## Required action
Write out the full listing below exactly as given.

## Input data
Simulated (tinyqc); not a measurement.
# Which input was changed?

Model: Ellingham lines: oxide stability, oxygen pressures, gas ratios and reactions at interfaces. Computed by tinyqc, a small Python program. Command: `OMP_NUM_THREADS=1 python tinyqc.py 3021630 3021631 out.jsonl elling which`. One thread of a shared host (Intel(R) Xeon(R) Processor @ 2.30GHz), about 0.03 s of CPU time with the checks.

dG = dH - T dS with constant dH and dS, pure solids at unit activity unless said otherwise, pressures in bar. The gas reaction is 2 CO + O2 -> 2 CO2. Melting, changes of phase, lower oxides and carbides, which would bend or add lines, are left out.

## Task response
Simulated (tinyqc); not a measurement.
# Which input was changed?

Model: Ellingham lines: oxide stability, oxygen pressures, gas ratios and reactions at interfaces. Computed by tinyqc, a small Python program. Command: `OMP_NUM_THREADS=1 python tinyqc.py 3021630 3021631 out.jsonl elling which`. One thread of a shared host (Intel(R) Xeon(R) Processor @ 2.30GHz), about 0.03 s of CPU time with the checks.

dG = dH - T dS with constant dH and dS, pure solids at unit activity unless said otherwise, pressures in bar. The gas reaction is 2 CO + O2 -> 2 CO2. Melting, changes of phase, lower oxides and carbides, which would bend or add lines, are left out.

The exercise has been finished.